Activity -
Only one portion of the data is to be written out: from the line bearing "Plane-wave DFT in" through the line bearing "member with Se.". Write it exactly as it appears.

Supplied entries -
-- -- --

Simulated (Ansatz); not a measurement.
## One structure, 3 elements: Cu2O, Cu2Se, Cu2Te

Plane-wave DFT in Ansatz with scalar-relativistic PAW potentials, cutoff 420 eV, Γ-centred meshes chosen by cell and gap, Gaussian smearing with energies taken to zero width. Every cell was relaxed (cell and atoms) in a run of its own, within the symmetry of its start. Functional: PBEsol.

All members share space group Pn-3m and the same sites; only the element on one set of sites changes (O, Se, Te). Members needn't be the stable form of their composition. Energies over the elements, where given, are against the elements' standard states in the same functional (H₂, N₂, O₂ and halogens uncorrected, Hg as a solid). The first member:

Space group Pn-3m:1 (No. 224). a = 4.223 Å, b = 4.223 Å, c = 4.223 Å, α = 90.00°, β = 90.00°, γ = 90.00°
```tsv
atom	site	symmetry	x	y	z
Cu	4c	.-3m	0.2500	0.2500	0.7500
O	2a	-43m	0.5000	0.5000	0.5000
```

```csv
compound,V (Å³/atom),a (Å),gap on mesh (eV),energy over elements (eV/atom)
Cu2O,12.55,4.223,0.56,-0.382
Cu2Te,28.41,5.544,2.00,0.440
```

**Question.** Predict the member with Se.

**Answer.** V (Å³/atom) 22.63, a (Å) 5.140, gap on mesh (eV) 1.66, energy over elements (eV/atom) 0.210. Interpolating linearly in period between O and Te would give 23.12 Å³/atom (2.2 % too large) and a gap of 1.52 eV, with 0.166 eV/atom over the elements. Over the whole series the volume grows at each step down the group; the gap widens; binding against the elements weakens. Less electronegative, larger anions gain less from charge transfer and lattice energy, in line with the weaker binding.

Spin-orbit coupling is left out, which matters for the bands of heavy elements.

-- -- --

Solution -
Plane-wave DFT in Ansatz with scalar-relativistic PAW potentials, cutoff 420 eV, Γ-centred meshes chosen by cell and gap, Gaussian smearing with energies taken to zero width. Every cell was relaxed (cell and atoms) in a run of its own, within the symmetry of its start. Functional: PBEsol.

All members share space group Pn-3m and the same sites; only the element on one set of sites changes (O, Se, Te). Members needn't be the stable form of their composition. Energies over the elements, where given, are against the elements' standard states in the same functional (H₂, N₂, O₂ and halogens uncorrected, Hg as a solid). The first member:

Space group Pn-3m:1 (No. 224). a = 4.223 Å, b = 4.223 Å, c = 4.223 Å, α = 90.00°, β = 90.00°, γ = 90.00°
```tsv
atom	site	symmetry	x	y	z
Cu	4c	.-3m	0.2500	0.2500	0.7500
O	2a	-43m	0.5000	0.5000	0.5000
```

```csv
compound,V (Å³/atom),a (Å),gap on mesh (eV),energy over elements (eV/atom)
Cu2O,12.55,4.223,0.56,-0.382
Cu2Te,28.41,5.544,2.00,0.440
```

**Question.** Predict the member with Se.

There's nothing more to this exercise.